== Work item ==
I need all of the entries printed exactly.

== Information supplied ==
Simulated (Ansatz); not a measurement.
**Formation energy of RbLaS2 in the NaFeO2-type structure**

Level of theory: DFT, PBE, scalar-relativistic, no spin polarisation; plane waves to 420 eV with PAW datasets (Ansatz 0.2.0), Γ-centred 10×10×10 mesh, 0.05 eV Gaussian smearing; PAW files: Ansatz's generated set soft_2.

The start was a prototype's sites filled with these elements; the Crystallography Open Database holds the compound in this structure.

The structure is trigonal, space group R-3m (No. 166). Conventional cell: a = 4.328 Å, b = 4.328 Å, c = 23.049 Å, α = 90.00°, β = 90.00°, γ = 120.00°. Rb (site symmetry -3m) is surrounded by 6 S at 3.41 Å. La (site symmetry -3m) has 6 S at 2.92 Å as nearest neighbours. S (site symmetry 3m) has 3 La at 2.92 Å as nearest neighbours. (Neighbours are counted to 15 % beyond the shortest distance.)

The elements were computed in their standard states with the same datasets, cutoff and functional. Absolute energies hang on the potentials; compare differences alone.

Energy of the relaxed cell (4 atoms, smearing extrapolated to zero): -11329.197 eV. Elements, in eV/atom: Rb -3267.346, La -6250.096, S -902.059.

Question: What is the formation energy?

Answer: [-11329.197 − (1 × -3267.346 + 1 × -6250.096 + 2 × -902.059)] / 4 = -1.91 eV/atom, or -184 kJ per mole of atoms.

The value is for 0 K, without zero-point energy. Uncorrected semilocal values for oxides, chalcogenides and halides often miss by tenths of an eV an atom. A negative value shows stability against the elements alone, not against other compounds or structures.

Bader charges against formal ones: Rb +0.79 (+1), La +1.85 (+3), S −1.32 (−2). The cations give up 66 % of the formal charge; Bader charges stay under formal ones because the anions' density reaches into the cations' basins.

== Expected answer ==
Simulated (Ansatz); not a measurement.
**Formation energy of RbLaS2 in the NaFeO2-type structure**

Level of theory: DFT, PBE, scalar-relativistic, no spin polarisation; plane waves to 420 eV with PAW datasets (Ansatz 0.2.0), Γ-centred 10×10×10 mesh, 0.05 eV Gaussian smearing; PAW files: Ansatz's generated set soft_2.

The start was a prototype's sites filled with these elements; the Crystallography Open Database holds the compound in this structure.

The structure is trigonal, space group R-3m (No. 166). Conventional cell: a = 4.328 Å, b = 4.328 Å, c = 23.049 Å, α = 90.00°, β = 90.00°, γ = 120.00°. Rb (site symmetry -3m) is surrounded by 6 S at 3.41 Å. La (site symmetry -3m) has 6 S at 2.92 Å as nearest neighbours. S (site symmetry 3m) has 3 La at 2.92 Å as nearest neighbours. (Neighbours are counted to 15 % beyond the shortest distance.)

The elements were computed in their standard states with the same datasets, cutoff and functional. Absolute energies hang on the potentials; compare differences alone.

Energy of the relaxed cell (4 atoms, smearing extrapolated to zero): -11329.197 eV. Elements, in eV/atom: Rb -3267.346, La -6250.096, S -902.059.

Question: What is the formation energy?

Answer: [-11329.197 − (1 × -3267.346 + 1 × -6250.096 + 2 × -902.059)] / 4 = -1.91 eV/atom, or -184 kJ per mole of atoms.

The value is for 0 K, without zero-point energy. Uncorrected semilocal values for oxides, chalcogenides and halides often miss by tenths of an eV an atom. A negative value shows stability against the elements alone, not against other compounds or structures.

Bader charges against formal ones: Rb +0.79 (+1), La +1.85 (+3), S −1.32 (−2). The cations give up 66 % of the formal charge; Bader charges stay under formal ones because the anions' density reaches into the cations' basins.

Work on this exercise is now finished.